PROVIDED DATA ->
════════
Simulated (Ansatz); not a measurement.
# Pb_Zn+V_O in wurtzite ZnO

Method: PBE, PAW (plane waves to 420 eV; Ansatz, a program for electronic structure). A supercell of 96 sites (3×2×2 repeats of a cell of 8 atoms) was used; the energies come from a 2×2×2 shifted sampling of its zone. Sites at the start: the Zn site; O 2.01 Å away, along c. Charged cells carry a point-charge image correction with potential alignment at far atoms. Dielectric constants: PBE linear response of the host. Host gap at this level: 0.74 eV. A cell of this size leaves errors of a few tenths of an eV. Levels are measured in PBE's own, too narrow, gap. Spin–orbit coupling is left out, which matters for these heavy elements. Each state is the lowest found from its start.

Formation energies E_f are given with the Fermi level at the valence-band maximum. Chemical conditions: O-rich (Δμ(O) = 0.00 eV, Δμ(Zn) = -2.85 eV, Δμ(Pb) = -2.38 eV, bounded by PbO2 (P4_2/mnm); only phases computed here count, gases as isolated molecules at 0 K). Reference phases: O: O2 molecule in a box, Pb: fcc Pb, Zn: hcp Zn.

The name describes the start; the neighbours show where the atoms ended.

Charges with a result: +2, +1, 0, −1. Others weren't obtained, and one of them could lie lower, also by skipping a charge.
════════

ACTION ITEM -> Beginning with the top line of the data above, output every line exactly until the one that contains "# Pb_Zn+V_O in wurtzite ZnO", and include that one too.

ANSWER BOX ->
Simulated (Ansatz); not a measurement.
# Pb_Zn+V_O in wurtzite ZnO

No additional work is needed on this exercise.